REQUIREMENT |
Transcribe the listing word for word. Begin at its first line and end with the line containing "18.9 | 3590 |".

[DATA TO EXAMINE Boundary: Start]

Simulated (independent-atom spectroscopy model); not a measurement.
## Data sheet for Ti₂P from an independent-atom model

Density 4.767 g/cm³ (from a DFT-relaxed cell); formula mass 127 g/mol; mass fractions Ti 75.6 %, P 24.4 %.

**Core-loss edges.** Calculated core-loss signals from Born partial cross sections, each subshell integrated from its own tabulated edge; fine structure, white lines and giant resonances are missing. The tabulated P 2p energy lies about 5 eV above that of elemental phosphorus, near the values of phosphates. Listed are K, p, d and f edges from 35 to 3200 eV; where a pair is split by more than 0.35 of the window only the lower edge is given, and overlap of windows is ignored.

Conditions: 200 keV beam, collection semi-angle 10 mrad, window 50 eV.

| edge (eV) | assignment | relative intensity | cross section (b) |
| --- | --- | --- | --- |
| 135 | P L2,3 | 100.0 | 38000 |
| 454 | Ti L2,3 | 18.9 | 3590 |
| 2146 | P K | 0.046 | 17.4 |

[DATA TO EXAMINE Boundary: End]

EXERCISE ANSWER |
Simulated (independent-atom spectroscopy model); not a measurement.
## Data sheet for Ti₂P from an independent-atom model

Density 4.767 g/cm³ (from a DFT-relaxed cell); formula mass 127 g/mol; mass fractions Ti 75.6 %, P 24.4 %.

**Core-loss edges.** Calculated core-loss signals from Born partial cross sections, each subshell integrated from its own tabulated edge; fine structure, white lines and giant resonances are missing. The tabulated P 2p energy lies about 5 eV above that of elemental phosphorus, near the values of phosphates. Listed are K, p, d and f edges from 35 to 3200 eV; where a pair is split by more than 0.35 of the window only the lower edge is given, and overlap of windows is ignored.

Conditions: 200 keV beam, collection semi-angle 10 mrad, window 50 eV.

| edge (eV) | assignment | relative intensity | cross section (b) |
| --- | --- | --- | --- |
| 135 | P L2,3 | 100.0 | 38000 |
| 454 | Ti L2,3 | 18.9 | 3590 |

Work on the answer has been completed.